Repeat, line for line, the entries below from the first line to the line containing "The cell is relaxed", counting both ends.

* Data extract *
━━━━━━━━
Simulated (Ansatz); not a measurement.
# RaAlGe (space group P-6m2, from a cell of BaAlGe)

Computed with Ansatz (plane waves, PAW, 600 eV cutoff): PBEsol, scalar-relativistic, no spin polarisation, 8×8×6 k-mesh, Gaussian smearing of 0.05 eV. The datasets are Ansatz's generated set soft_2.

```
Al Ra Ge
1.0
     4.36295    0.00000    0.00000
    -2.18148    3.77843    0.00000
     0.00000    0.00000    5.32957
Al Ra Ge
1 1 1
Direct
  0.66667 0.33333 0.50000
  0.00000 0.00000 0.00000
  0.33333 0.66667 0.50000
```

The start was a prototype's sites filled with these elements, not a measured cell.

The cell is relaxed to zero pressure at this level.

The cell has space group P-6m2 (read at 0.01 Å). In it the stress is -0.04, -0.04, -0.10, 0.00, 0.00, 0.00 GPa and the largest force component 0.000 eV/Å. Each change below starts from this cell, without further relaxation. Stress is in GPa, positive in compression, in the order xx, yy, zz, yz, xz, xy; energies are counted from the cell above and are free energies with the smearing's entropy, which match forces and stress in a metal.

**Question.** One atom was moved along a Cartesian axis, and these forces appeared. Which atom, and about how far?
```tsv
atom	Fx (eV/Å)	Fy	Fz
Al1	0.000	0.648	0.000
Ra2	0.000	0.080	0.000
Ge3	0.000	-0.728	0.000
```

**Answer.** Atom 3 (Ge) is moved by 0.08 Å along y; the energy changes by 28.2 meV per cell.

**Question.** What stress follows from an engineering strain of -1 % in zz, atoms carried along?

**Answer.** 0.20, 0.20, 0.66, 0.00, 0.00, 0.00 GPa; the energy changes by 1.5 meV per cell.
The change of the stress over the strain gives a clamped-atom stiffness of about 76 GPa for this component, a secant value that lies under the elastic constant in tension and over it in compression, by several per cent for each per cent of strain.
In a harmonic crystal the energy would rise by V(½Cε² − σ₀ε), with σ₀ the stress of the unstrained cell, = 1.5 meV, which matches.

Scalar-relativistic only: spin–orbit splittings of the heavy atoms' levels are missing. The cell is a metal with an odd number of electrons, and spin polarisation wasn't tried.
━━━━━━━━

* Answer section *
Simulated (Ansatz); not a measurement.
# RaAlGe (space group P-6m2, from a cell of BaAlGe)

Computed with Ansatz (plane waves, PAW, 600 eV cutoff): PBEsol, scalar-relativistic, no spin polarisation, 8×8×6 k-mesh, Gaussian smearing of 0.05 eV. The datasets are Ansatz's generated set soft_2.

```
Al Ra Ge
1.0
     4.36295    0.00000    0.00000
    -2.18148    3.77843    0.00000
     0.00000    0.00000    5.32957
Al Ra Ge
1 1 1
Direct
  0.66667 0.33333 0.50000
  0.00000 0.00000 0.00000
  0.33333 0.66667 0.50000
```

The start was a prototype's sites filled with these elements, not a measured cell.

The cell is relaxed to zero pressure at this level.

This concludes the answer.